=== Work order ===
Up to and including the line that contains "Most raw output is cut from this account.", reproduce every line exactly, beginning with the first line below.

Start of Information given
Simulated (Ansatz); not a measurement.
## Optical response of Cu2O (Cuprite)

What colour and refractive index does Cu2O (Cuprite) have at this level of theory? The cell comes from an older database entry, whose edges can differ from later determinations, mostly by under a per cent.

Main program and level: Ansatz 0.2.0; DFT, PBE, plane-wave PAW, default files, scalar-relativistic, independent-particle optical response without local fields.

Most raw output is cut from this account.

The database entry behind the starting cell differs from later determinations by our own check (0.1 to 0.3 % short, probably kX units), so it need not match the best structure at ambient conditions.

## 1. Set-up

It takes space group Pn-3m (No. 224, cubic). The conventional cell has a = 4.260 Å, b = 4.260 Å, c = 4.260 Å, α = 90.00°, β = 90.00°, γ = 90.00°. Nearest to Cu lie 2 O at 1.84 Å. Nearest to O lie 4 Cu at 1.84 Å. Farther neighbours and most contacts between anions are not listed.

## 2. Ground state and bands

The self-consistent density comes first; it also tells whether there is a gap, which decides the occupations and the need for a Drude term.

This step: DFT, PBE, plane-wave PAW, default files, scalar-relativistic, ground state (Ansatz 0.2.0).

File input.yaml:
End of Information given

=== Answer box ===
Simulated (Ansatz); not a measurement.
## Optical response of Cu2O (Cuprite)

What colour and refractive index does Cu2O (Cuprite) have at this level of theory? The cell comes from an older database entry, whose edges can differ from later determinations, mostly by under a per cent.

Main program and level: Ansatz 0.2.0; DFT, PBE, plane-wave PAW, default files, scalar-relativistic, independent-particle optical response without local fields.

Most raw output is cut from this account.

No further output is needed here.